Record extracts ->
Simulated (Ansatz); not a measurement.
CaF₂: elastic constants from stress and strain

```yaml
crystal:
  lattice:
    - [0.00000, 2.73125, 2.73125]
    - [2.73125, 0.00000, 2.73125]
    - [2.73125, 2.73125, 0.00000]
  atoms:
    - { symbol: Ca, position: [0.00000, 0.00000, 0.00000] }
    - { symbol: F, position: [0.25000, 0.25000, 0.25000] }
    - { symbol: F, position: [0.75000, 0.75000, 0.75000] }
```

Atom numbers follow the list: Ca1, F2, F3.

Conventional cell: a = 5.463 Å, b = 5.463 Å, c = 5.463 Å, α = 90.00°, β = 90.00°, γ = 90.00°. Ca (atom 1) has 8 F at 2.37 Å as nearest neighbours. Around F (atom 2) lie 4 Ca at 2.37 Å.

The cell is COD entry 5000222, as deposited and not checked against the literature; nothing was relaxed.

Work instruction -> The first line of the records and every line down to the line with "Conventional cell: a" must be quoted exactly; leave out all else.

Problem solution ->
Simulated (Ansatz); not a measurement.
CaF₂: elastic constants from stress and strain

```yaml
crystal:
  lattice:
    - [0.00000, 2.73125, 2.73125]
    - [2.73125, 0.00000, 2.73125]
    - [2.73125, 2.73125, 0.00000]
  atoms:
    - { symbol: Ca, position: [0.00000, 0.00000, 0.00000] }
    - { symbol: F, position: [0.25000, 0.25000, 0.25000] }
    - { symbol: F, position: [0.75000, 0.75000, 0.75000] }
```

Atom numbers follow the list: Ca1, F2, F3.

Conventional cell: a = 5.463 Å, b = 5.463 Å, c = 5.463 Å, α = 90.00°, β = 90.00°, γ = 90.00°. Ca (atom 1) has 8 F at 2.37 Å as nearest neighbours. Around F (atom 2) lie 4 Ca at 2.37 Å.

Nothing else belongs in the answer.